_Entries shown_
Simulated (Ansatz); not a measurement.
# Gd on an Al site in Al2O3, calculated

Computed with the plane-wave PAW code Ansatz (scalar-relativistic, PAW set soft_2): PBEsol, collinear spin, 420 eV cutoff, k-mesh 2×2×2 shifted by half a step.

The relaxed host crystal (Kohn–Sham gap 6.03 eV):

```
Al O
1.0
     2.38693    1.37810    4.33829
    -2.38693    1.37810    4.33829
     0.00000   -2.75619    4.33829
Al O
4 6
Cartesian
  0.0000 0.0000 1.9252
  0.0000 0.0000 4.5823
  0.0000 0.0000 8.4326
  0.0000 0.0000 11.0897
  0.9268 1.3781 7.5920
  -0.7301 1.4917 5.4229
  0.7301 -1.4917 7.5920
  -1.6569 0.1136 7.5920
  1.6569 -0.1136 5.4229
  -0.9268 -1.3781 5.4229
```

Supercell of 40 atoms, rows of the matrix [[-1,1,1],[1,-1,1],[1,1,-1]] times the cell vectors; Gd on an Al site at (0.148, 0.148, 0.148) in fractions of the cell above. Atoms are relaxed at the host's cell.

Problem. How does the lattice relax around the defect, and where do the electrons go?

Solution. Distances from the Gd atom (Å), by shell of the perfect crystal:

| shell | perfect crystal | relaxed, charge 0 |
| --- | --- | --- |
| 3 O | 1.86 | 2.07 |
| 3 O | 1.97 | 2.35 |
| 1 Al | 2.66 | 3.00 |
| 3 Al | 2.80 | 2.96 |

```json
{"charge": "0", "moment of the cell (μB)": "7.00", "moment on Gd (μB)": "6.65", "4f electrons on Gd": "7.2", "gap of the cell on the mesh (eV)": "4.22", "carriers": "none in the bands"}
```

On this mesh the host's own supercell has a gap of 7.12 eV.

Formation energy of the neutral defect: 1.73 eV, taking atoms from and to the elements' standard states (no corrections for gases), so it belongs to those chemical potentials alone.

_Work request_
Using the listing above, copy exactly the line that contains "Supercell of 40", the line that contains "relaxed, charge 0 |", and each line that falls between them.

_Task answer_
Supercell of 40 atoms, rows of the matrix [[-1,1,1],[1,-1,1],[1,1,-1]] times the cell vectors; Gd on an Al site at (0.148, 0.148, 0.148) in fractions of the cell above. Atoms are relaxed at the host's cell.

Problem. How does the lattice relax around the defect, and where do the electrons go?

Solution. Distances from the Gd atom (Å), by shell of the perfect crystal:

| shell | perfect crystal | relaxed, charge 0 |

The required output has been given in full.